= Exercise =
Your answer should be only the lines below from the one with "A convergence study" to the one with "All values below", repeated exactly, ends included.

*** Opening of Data under study ***

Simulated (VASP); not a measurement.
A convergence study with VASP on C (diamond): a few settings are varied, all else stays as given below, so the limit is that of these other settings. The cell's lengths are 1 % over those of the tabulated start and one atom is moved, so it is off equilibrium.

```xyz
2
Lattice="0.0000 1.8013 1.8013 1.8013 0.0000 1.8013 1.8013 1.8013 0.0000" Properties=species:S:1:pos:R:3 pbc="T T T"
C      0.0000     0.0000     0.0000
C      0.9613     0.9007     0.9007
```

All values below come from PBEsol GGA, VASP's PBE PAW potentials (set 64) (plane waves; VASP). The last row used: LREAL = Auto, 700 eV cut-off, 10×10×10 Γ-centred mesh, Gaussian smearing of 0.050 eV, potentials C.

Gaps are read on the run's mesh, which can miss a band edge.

*** Close of Data under study ***

= Task solution =
A convergence study with VASP on C (diamond): a few settings are varied, all else stays as given below, so the limit is that of these other settings. The cell's lengths are 1 % over those of the tabulated start and one atom is moved, so it is off equilibrium.

```xyz
2
Lattice="0.0000 1.8013 1.8013 1.8013 0.0000 1.8013 1.8013 1.8013 0.0000" Properties=species:S:1:pos:R:3 pbc="T T T"
C      0.0000     0.0000     0.0000
C      0.9613     0.9007     0.9007
```

All values below come from PBEsol GGA, VASP's PBE PAW potentials (set 64) (plane waves; VASP). The last row used: LREAL = Auto, 700 eV cut-off, 10×10×10 Γ-centred mesh, Gaussian smearing of 0.050 eV, potentials C.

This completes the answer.